_Action item_
When you reach the records below, repeat each one exactly as written.

### Supplied records ###

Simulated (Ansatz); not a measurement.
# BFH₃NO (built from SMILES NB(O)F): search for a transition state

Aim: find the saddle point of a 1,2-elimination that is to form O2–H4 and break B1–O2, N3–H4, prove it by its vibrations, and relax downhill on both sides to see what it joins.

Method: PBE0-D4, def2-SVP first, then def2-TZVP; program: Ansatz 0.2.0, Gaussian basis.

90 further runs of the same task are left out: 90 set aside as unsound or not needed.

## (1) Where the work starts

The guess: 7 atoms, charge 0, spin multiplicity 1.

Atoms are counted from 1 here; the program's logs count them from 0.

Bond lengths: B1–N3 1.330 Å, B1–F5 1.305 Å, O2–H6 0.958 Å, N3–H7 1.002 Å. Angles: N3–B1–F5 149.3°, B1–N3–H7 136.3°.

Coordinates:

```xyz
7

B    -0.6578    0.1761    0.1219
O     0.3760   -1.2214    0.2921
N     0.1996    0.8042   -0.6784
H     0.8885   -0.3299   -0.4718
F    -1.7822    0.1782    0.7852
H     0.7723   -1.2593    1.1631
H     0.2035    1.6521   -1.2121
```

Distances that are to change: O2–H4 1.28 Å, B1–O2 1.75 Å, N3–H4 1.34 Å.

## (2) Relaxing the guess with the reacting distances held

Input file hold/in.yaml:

###

_Answer box_
Simulated (Ansatz); not a measurement.
# BFH₃NO (built from SMILES NB(O)F): search for a transition state

Aim: find the saddle point of a 1,2-elimination that is to form O2–H4 and break B1–O2, N3–H4, prove it by its vibrations, and relax downhill on both sides to see what it joins.

Method: PBE0-D4, def2-SVP first, then def2-TZVP; program: Ansatz 0.2.0, Gaussian basis.

90 further runs of the same task are left out: 90 set aside as unsound or not needed.

## (1) Where the work starts

The guess: 7 atoms, charge 0, spin multiplicity 1.

Atoms are counted from 1 here; the program's logs count them from 0.

Bond lengths: B1–N3 1.330 Å, B1–F5 1.305 Å, O2–H6 0.958 Å, N3–H7 1.002 Å. Angles: N3–B1–F5 149.3°, B1–N3–H7 136.3°.

Coordinates:

```xyz
7

B    -0.6578    0.1761    0.1219
O     0.3760   -1.2214    0.2921
N     0.1996    0.8042   -0.6784
H     0.8885   -0.3299   -0.4718
F    -1.7822    0.1782    0.7852
H     0.7723   -1.2593    1.1631
H     0.2035    1.6521   -1.2121
```

Distances that are to change: O2–H4 1.28 Å, B1–O2 1.75 Å, N3–H4 1.34 Å.

## (2) Relaxing the guess with the reacting distances held

Input file hold/in.yaml:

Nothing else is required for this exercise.